▶ **Task item**: Your answer must hold only the lines below from the line containing "# GaH4N: molecular dynamics" through the line containing "### Step 1. The structure to begin with", each reproduced exactly.

▶ **Record excerpts**:
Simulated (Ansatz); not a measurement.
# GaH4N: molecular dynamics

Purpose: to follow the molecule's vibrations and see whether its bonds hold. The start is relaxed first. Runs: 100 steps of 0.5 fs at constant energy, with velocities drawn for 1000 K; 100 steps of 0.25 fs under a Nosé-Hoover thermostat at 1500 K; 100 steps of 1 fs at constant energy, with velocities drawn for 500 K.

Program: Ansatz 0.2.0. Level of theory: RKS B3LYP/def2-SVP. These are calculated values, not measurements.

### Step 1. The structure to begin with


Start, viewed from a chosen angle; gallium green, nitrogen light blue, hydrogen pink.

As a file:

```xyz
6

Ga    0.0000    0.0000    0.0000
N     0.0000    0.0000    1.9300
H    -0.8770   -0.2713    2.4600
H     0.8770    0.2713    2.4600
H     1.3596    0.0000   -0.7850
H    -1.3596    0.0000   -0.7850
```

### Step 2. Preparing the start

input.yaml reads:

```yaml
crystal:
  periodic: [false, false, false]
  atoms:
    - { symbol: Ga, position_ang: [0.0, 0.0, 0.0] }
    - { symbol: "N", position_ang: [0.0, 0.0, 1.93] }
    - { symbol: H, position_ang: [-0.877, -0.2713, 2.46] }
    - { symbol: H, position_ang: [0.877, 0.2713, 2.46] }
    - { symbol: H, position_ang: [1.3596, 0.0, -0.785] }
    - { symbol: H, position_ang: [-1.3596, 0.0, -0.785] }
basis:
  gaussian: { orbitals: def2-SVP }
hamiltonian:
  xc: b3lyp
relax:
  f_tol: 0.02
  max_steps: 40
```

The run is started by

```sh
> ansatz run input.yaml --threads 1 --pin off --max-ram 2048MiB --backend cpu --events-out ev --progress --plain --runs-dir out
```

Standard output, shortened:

▶ **Task result**:
# GaH4N: molecular dynamics

Purpose: to follow the molecule's vibrations and see whether its bonds hold. The start is relaxed first. Runs: 100 steps of 0.5 fs at constant energy, with velocities drawn for 1000 K; 100 steps of 0.25 fs under a Nosé-Hoover thermostat at 1500 K; 100 steps of 1 fs at constant energy, with velocities drawn for 500 K.

Program: Ansatz 0.2.0. Level of theory: RKS B3LYP/def2-SVP. These are calculated values, not measurements.

### Step 1. The structure to begin with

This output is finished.